▸ **Extracted entries**:
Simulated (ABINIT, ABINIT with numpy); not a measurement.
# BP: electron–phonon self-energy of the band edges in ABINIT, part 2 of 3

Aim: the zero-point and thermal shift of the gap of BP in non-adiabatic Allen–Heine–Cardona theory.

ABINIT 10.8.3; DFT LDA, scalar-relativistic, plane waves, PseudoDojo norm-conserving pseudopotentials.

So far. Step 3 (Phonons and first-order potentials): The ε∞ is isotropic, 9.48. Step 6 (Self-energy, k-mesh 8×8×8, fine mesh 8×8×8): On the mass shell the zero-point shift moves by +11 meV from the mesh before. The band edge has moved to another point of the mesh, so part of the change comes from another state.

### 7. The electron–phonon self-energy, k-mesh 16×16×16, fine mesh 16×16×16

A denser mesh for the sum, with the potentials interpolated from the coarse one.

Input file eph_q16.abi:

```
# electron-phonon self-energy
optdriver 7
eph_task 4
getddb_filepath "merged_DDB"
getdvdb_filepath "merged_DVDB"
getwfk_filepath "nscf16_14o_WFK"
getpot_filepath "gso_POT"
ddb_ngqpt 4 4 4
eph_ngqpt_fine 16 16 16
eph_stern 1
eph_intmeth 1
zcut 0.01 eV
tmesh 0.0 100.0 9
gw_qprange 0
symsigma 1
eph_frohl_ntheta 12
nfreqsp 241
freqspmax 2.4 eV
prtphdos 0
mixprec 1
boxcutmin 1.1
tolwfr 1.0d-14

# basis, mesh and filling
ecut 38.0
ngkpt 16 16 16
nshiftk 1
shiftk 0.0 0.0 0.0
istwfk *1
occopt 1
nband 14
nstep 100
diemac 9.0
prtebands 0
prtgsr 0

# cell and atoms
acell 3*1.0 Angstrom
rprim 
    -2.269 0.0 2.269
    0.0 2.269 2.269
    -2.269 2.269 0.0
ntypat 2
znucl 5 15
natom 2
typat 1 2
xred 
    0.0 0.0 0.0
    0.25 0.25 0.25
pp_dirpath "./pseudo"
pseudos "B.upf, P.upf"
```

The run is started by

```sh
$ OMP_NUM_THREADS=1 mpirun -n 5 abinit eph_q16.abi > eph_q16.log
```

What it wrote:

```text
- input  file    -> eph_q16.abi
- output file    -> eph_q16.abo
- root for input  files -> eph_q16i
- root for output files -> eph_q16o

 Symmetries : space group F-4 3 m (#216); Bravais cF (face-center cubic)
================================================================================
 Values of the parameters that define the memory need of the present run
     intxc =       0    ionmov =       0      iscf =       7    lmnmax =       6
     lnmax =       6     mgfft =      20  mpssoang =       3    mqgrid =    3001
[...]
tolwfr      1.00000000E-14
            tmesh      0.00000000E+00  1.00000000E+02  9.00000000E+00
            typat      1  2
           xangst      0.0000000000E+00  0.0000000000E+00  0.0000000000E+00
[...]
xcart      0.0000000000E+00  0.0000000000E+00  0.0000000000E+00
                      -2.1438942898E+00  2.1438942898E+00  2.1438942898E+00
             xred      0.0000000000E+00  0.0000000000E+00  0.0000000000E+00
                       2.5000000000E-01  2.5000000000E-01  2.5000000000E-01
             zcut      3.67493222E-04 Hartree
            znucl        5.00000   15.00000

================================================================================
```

▸ **Requirement**: Your task is to restate, word for word, the lines from the beginning of the records to the line with "So far. Step", inclusive.

▸ **Answer box**:
Simulated (ABINIT, ABINIT with numpy); not a measurement.
# BP: electron–phonon self-energy of the band edges in ABINIT, part 2 of 3

Aim: the zero-point and thermal shift of the gap of BP in non-adiabatic Allen–Heine–Cardona theory.

ABINIT 10.8.3; DFT LDA, scalar-relativistic, plane waves, PseudoDojo norm-conserving pseudopotentials.

So far. Step 3 (Phonons and first-order potentials): The ε∞ is isotropic, 9.48. Step 6 (Self-energy, k-mesh 8×8×8, fine mesh 8×8×8): On the mass shell the zero-point shift moves by +11 meV from the mesh before. The band edge has moved to another point of the mesh, so part of the change comes from another state.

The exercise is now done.